■ SOURCE INFORMATION:
------------------------------

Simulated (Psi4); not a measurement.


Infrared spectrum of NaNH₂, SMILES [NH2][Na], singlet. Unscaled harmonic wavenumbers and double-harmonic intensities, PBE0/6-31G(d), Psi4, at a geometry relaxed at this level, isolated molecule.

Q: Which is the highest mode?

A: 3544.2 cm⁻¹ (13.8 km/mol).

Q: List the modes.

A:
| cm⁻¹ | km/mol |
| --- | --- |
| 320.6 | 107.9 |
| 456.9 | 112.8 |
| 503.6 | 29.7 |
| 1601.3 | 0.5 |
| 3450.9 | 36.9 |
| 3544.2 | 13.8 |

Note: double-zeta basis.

------------------------------

■ ASSIGNMENT:
Which lines should be output? Exactly those from the first line of the data through the line containing "Q: Which is the highest mode?", inclusive.

■ TASK RESULT:
Simulated (Psi4); not a measurement.


Infrared spectrum of NaNH₂, SMILES [NH2][Na], singlet. Unscaled harmonic wavenumbers and double-harmonic intensities, PBE0/6-31G(d), Psi4, at a geometry relaxed at this level, isolated molecule.

Q: Which is the highest mode?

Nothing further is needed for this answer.